Provided information:
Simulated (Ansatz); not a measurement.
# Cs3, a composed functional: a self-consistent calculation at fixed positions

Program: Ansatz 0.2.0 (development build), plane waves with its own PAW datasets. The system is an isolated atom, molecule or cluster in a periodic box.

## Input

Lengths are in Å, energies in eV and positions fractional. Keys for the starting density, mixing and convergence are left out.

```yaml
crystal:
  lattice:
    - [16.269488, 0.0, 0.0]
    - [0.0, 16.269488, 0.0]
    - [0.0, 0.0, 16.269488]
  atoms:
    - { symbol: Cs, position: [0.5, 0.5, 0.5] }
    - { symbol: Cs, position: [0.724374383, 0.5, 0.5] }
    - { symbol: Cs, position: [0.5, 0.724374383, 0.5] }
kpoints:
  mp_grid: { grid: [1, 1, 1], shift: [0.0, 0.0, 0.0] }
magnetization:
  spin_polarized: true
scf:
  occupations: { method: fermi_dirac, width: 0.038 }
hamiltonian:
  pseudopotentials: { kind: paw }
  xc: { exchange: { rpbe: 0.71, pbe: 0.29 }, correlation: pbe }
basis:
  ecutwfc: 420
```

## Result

Requirement: The records above should be given again in full, exactly as written.

Written answer:
Simulated (Ansatz); not a measurement.
# Cs3, a composed functional: a self-consistent calculation at fixed positions

Program: Ansatz 0.2.0 (development build), plane waves with its own PAW datasets. The system is an isolated atom, molecule or cluster in a periodic box.

## Input

Lengths are in Å, energies in eV and positions fractional. Keys for the starting density, mixing and convergence are left out.

```yaml
crystal:
  lattice:
    - [16.269488, 0.0, 0.0]
    - [0.0, 16.269488, 0.0]
    - [0.0, 0.0, 16.269488]
  atoms:
    - { symbol: Cs, position: [0.5, 0.5, 0.5] }
    - { symbol: Cs, position: [0.724374383, 0.5, 0.5] }
    - { symbol: Cs, position: [0.5, 0.724374383, 0.5] }
kpoints:
  mp_grid: { grid: [1, 1, 1], shift: [0.0, 0.0, 0.0] }
magnetization:
  spin_polarized: true
scf:
  occupations: { method: fermi_dirac, width: 0.038 }
hamiltonian:
  pseudopotentials: { kind: paw }
  xc: { exchange: { rpbe: 0.71, pbe: 0.29 }, correlation: pbe }
basis:
  ecutwfc: 420
```

## Result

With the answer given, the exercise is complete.